Work item
The listing below must be duplicated in full, with nothing altered.

Start of Available data
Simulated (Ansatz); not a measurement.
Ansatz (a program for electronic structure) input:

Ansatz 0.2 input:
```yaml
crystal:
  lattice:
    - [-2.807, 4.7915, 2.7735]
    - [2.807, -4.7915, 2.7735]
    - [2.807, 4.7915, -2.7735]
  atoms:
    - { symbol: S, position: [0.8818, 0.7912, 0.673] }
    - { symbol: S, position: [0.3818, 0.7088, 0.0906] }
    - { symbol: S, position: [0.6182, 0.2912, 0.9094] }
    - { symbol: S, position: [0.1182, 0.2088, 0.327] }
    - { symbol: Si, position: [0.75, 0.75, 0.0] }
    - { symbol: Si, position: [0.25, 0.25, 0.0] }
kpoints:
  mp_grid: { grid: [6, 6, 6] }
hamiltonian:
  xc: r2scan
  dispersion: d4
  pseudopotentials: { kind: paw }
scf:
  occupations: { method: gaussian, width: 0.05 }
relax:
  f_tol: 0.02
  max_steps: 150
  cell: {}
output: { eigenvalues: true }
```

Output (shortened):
End of Available data

Task output
Simulated (Ansatz); not a measurement.
Ansatz (a program for electronic structure) input:

Ansatz 0.2 input:
```yaml
crystal:
  lattice:
    - [-2.807, 4.7915, 2.7735]
    - [2.807, -4.7915, 2.7735]
    - [2.807, 4.7915, -2.7735]
  atoms:
    - { symbol: S, position: [0.8818, 0.7912, 0.673] }
    - { symbol: S, position: [0.3818, 0.7088, 0.0906] }
    - { symbol: S, position: [0.6182, 0.2912, 0.9094] }
    - { symbol: S, position: [0.1182, 0.2088, 0.327] }
    - { symbol: Si, position: [0.75, 0.75, 0.0] }
    - { symbol: Si, position: [0.25, 0.25, 0.0] }
kpoints:
  mp_grid: { grid: [6, 6, 6] }
hamiltonian:
  xc: r2scan
  dispersion: d4
  pseudopotentials: { kind: paw }
scf:
  occupations: { method: gaussian, width: 0.05 }
relax:
  f_tol: 0.02
  max_steps: 150
  cell: {}
output: { eigenvalues: true }
```

Output (shortened):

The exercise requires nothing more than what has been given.